===== ENTRIES SUPPLIED

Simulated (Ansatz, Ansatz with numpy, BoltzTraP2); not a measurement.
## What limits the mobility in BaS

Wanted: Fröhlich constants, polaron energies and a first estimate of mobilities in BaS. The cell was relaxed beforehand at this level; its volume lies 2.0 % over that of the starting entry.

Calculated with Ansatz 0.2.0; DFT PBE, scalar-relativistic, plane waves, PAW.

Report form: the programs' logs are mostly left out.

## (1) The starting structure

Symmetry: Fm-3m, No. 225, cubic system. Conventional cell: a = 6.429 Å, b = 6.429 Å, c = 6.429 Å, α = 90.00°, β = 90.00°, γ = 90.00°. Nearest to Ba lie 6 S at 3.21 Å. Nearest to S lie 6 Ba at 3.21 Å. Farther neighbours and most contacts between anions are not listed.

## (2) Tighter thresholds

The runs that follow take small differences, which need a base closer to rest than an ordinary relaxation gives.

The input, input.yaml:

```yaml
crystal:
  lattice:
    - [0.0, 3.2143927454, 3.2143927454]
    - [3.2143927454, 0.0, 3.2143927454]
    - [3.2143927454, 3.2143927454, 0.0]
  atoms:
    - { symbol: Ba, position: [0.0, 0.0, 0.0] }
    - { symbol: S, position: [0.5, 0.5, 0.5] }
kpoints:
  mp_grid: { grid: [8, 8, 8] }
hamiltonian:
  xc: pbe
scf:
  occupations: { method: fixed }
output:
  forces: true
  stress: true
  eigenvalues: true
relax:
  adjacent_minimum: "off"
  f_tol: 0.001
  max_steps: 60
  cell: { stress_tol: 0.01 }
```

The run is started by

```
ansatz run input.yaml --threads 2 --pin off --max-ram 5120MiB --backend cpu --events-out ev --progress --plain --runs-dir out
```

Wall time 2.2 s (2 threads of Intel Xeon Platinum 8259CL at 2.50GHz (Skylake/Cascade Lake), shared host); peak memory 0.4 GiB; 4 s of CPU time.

==========

WORK INSTRUCTION
Please copy only these lines, exactly: the first line of the records through the line containing "Symmetry: Fm-3m, No.", ends included.

TASK RESULT
Simulated (Ansatz, Ansatz with numpy, BoltzTraP2); not a measurement.
## What limits the mobility in BaS

Wanted: Fröhlich constants, polaron energies and a first estimate of mobilities in BaS. The cell was relaxed beforehand at this level; its volume lies 2.0 % over that of the starting entry.

Calculated with Ansatz 0.2.0; DFT PBE, scalar-relativistic, plane waves, PAW.

Report form: the programs' logs are mostly left out.

## (1) The starting structure

Symmetry: Fm-3m, No. 225, cubic system. Conventional cell: a = 6.429 Å, b = 6.429 Å, c = 6.429 Å, α = 90.00°, β = 90.00°, γ = 90.00°. Nearest to Ba lie 6 S at 3.21 Å. Nearest to S lie 6 Ba at 3.21 Å. Farther neighbours and most contacts between anions are not listed.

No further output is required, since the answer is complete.